>>>

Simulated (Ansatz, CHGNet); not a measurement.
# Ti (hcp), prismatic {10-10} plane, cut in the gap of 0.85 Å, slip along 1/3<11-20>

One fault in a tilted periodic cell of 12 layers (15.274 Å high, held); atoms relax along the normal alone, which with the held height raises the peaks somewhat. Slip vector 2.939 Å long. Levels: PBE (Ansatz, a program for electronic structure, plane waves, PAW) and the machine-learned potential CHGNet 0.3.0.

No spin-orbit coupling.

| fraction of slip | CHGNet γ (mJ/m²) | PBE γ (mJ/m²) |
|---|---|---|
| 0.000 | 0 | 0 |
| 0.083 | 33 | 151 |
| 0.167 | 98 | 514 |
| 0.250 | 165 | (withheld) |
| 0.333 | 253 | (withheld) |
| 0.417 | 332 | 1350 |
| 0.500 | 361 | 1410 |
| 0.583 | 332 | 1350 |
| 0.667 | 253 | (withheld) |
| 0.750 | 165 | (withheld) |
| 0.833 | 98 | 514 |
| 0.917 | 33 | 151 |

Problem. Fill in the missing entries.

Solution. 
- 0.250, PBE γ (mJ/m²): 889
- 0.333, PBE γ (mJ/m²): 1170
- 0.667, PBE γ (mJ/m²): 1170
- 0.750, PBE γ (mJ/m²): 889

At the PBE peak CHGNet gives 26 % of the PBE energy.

<<<

Extract from the records above the lines from the one containing "0.583 | 332 | 1350 |" to the one containing "- 0.750, PBE γ (mJ/m²): 889", both lines included, exactly as they appear and with nothing else.

| 0.583 | 332 | 1350 |
| 0.667 | 253 | (withheld) |
| 0.750 | 165 | (withheld) |
| 0.833 | 98 | 514 |
| 0.917 | 33 | 151 |

Problem. Fill in the missing entries.

Solution. 
- 0.250, PBE γ (mJ/m²): 889
- 0.333, PBE γ (mJ/m²): 1170
- 0.667, PBE γ (mJ/m²): 1170
- 0.750, PBE γ (mJ/m²): 889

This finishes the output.